* Material shown:
-- Opening Marker --
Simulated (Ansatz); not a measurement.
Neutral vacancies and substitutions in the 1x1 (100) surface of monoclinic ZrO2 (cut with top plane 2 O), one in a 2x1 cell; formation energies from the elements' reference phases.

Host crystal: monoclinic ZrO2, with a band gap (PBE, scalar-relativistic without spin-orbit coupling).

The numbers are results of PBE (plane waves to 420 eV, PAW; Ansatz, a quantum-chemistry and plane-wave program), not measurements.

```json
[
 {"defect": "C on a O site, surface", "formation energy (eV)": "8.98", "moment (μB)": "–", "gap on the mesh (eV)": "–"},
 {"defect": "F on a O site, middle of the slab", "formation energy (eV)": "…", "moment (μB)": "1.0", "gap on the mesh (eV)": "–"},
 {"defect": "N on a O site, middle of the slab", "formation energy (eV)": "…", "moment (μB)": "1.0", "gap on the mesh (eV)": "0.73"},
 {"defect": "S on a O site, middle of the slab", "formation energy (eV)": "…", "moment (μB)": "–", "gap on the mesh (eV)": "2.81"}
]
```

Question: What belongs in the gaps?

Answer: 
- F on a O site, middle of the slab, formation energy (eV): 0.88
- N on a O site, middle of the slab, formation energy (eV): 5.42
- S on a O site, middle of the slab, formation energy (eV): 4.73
-- Closing Marker --

Your reply must contain exactly the lines from the first line of the data through the line holding "- N on a O site, middle", and nothing more.

* Your response:
Simulated (Ansatz); not a measurement.
Neutral vacancies and substitutions in the 1x1 (100) surface of monoclinic ZrO2 (cut with top plane 2 O), one in a 2x1 cell; formation energies from the elements' reference phases.

Host crystal: monoclinic ZrO2, with a band gap (PBE, scalar-relativistic without spin-orbit coupling).

The numbers are results of PBE (plane waves to 420 eV, PAW; Ansatz, a quantum-chemistry and plane-wave program), not measurements.

```json
[
 {"defect": "C on a O site, surface", "formation energy (eV)": "8.98", "moment (μB)": "–", "gap on the mesh (eV)": "–"},
 {"defect": "F on a O site, middle of the slab", "formation energy (eV)": "…", "moment (μB)": "1.0", "gap on the mesh (eV)": "–"},
 {"defect": "N on a O site, middle of the slab", "formation energy (eV)": "…", "moment (μB)": "1.0", "gap on the mesh (eV)": "0.73"},
 {"defect": "S on a O site, middle of the slab", "formation energy (eV)": "…", "moment (μB)": "–", "gap on the mesh (eV)": "2.81"}
]
```

Question: What belongs in the gaps?

Answer: 
- F on a O site, middle of the slab, formation energy (eV): 0.88
- N on a O site, middle of the slab, formation energy (eV): 5.42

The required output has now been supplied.